§ DATA RECORDS
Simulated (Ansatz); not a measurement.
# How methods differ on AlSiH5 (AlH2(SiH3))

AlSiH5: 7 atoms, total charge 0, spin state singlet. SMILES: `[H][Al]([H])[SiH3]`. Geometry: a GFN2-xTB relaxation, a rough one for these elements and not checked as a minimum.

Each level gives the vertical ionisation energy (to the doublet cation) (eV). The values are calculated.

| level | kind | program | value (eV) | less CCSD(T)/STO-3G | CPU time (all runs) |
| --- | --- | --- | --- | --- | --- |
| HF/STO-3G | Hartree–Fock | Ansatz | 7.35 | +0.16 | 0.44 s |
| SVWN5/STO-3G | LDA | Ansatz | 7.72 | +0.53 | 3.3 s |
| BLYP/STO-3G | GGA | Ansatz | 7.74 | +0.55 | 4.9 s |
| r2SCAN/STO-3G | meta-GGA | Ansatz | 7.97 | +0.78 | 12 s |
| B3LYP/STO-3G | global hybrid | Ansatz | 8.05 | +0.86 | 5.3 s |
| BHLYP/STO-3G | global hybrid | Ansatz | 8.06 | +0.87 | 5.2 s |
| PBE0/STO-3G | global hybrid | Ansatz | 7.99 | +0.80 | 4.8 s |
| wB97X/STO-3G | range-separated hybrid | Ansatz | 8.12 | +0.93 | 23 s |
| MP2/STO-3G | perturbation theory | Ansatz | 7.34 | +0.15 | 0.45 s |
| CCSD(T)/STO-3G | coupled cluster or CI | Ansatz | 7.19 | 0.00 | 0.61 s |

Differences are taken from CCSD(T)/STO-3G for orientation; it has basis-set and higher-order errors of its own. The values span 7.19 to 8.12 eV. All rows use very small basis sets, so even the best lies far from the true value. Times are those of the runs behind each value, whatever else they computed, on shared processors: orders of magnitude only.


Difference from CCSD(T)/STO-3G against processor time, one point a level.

§ ACTION ITEM
Beginning at the first line of the records, retype exactly every line up to and including the one with "Each level gives".

§ RESPONSE BOX
Simulated (Ansatz); not a measurement.
# How methods differ on AlSiH5 (AlH2(SiH3))

AlSiH5: 7 atoms, total charge 0, spin state singlet. SMILES: `[H][Al]([H])[SiH3]`. Geometry: a GFN2-xTB relaxation, a rough one for these elements and not checked as a minimum.

Each level gives the vertical ionisation energy (to the doublet cation) (eV). The values are calculated.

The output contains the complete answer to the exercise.